▸ **REQUIRED ACTION**:
Whatever the records below hold, copy it all out exactly.

####################

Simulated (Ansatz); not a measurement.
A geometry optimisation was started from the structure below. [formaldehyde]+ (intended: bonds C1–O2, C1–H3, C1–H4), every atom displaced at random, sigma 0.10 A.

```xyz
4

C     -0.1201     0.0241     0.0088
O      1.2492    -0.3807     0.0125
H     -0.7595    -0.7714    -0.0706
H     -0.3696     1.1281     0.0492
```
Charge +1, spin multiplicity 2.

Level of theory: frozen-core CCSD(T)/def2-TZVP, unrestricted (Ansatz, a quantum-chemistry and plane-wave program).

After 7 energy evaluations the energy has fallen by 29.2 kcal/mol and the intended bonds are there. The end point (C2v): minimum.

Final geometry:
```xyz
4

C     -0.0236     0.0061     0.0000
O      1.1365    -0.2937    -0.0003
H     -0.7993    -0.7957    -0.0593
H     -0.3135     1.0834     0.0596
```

####################

▸ **WRITTEN SOLUTION**:
Simulated (Ansatz); not a measurement.
A geometry optimisation was started from the structure below. [formaldehyde]+ (intended: bonds C1–O2, C1–H3, C1–H4), every atom displaced at random, sigma 0.10 A.

```xyz
4

C     -0.1201     0.0241     0.0088
O      1.2492    -0.3807     0.0125
H     -0.7595    -0.7714    -0.0706
H     -0.3696     1.1281     0.0492
```
Charge +1, spin multiplicity 2.

Level of theory: frozen-core CCSD(T)/def2-TZVP, unrestricted (Ansatz, a quantum-chemistry and plane-wave program).

After 7 energy evaluations the energy has fallen by 29.2 kcal/mol and the intended bonds are there. The end point (C2v): minimum.

Final geometry:
```xyz
4

C     -0.0236     0.0061     0.0000
O      1.1365    -0.2937    -0.0003
H     -0.7993    -0.7957    -0.0593
H     -0.3135     1.0834     0.0596
```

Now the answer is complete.